-- Opening Marker --

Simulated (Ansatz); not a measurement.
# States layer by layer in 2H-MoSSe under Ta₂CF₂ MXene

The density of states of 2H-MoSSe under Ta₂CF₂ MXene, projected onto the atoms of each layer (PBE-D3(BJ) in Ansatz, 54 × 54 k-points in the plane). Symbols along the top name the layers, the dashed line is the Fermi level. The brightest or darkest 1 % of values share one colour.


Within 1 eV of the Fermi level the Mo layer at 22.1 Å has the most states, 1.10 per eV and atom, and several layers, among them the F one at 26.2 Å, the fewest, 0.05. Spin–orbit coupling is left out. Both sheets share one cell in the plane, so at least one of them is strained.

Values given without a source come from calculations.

-- Closing Marker --

== WORK ITEM ==
Transcribe the lines from the first line of the records through the line that contains "Within 1 eV", both included, and add nothing else.

== WRITTEN ANSWER ==
Simulated (Ansatz); not a measurement.
# States layer by layer in 2H-MoSSe under Ta₂CF₂ MXene

The density of states of 2H-MoSSe under Ta₂CF₂ MXene, projected onto the atoms of each layer (PBE-D3(BJ) in Ansatz, 54 × 54 k-points in the plane). Symbols along the top name the layers, the dashed line is the Fermi level. The brightest or darkest 1 % of values share one colour.


Within 1 eV of the Fermi level the Mo layer at 22.1 Å has the most states, 1.10 per eV and atom, and several layers, among them the F one at 26.2 Å, the fewest, 0.05. Spin–orbit coupling is left out. Both sheets share one cell in the plane, so at least one of them is strained.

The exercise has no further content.